Brief: When you reach the entries below, transcribe each line word for word.

--- START ---

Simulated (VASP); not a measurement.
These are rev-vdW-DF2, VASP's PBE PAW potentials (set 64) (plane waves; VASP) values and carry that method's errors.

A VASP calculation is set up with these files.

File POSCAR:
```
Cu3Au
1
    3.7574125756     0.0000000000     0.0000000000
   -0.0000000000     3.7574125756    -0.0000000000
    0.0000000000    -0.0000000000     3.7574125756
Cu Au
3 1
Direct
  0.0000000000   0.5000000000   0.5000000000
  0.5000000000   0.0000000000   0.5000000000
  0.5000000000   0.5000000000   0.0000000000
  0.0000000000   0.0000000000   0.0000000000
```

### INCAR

--- END ---

Response area:
Simulated (VASP); not a measurement.
These are rev-vdW-DF2, VASP's PBE PAW potentials (set 64) (plane waves; VASP) values and carry that method's errors.

A VASP calculation is set up with these files.

File POSCAR:
```
Cu3Au
1
    3.7574125756     0.0000000000     0.0000000000
   -0.0000000000     3.7574125756    -0.0000000000
    0.0000000000    -0.0000000000     3.7574125756
Cu Au
3 1
Direct
  0.0000000000   0.5000000000   0.5000000000
  0.5000000000   0.0000000000   0.5000000000
  0.5000000000   0.5000000000   0.0000000000
  0.0000000000   0.0000000000   0.0000000000
```

### INCAR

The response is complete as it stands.